▶ Assignment:
Could you print every line from the first one of the records below through the line containing "Aim: the valence", with both included and nothing else?

──────── Available data

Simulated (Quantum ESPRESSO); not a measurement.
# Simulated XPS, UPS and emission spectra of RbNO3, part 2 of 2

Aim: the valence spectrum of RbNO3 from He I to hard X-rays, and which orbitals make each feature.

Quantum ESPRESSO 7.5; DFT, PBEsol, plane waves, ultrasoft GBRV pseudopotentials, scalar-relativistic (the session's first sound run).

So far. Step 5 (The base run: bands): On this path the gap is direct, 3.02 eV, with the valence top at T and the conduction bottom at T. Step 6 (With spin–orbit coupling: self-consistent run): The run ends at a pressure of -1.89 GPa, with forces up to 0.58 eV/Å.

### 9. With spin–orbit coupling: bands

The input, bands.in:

────────────────

▶ Answer area:
Simulated (Quantum ESPRESSO); not a measurement.
# Simulated XPS, UPS and emission spectra of RbNO3, part 2 of 2

Aim: the valence spectrum of RbNO3 from He I to hard X-rays, and which orbitals make each feature.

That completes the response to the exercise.